Start of ENTRIES SUPPLIED

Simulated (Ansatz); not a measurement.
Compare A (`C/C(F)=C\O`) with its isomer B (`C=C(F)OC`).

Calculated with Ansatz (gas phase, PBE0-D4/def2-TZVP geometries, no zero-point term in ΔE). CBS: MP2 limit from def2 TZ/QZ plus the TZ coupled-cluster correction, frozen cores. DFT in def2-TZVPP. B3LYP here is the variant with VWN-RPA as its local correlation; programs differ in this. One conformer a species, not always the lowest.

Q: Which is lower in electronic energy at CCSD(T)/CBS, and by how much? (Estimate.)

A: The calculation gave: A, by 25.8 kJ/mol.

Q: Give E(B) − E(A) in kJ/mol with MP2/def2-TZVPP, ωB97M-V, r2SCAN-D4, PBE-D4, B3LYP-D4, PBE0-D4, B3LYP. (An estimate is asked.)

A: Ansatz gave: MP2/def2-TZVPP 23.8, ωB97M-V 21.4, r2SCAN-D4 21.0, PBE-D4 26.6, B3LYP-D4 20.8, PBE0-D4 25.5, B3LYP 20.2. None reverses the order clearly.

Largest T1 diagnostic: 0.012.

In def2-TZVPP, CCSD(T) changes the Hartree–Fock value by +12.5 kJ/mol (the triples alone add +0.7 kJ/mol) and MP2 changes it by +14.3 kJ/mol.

End of ENTRIES SUPPLIED

- EXERCISE -
All entries above are to be reproduced exactly.

- TASK OUTPUT -
Simulated (Ansatz); not a measurement.
Compare A (`C/C(F)=C\O`) with its isomer B (`C=C(F)OC`).

Calculated with Ansatz (gas phase, PBE0-D4/def2-TZVP geometries, no zero-point term in ΔE). CBS: MP2 limit from def2 TZ/QZ plus the TZ coupled-cluster correction, frozen cores. DFT in def2-TZVPP. B3LYP here is the variant with VWN-RPA as its local correlation; programs differ in this. One conformer a species, not always the lowest.

Q: Which is lower in electronic energy at CCSD(T)/CBS, and by how much? (Estimate.)

A: The calculation gave: A, by 25.8 kJ/mol.

Q: Give E(B) − E(A) in kJ/mol with MP2/def2-TZVPP, ωB97M-V, r2SCAN-D4, PBE-D4, B3LYP-D4, PBE0-D4, B3LYP. (An estimate is asked.)

A: Ansatz gave: MP2/def2-TZVPP 23.8, ωB97M-V 21.4, r2SCAN-D4 21.0, PBE-D4 26.6, B3LYP-D4 20.8, PBE0-D4 25.5, B3LYP 20.2. None reverses the order clearly.

Largest T1 diagnostic: 0.012.

In def2-TZVPP, CCSD(T) changes the Hartree–Fock value by +12.5 kJ/mol (the triples alone add +0.7 kJ/mol) and MP2 changes it by +14.3 kJ/mol.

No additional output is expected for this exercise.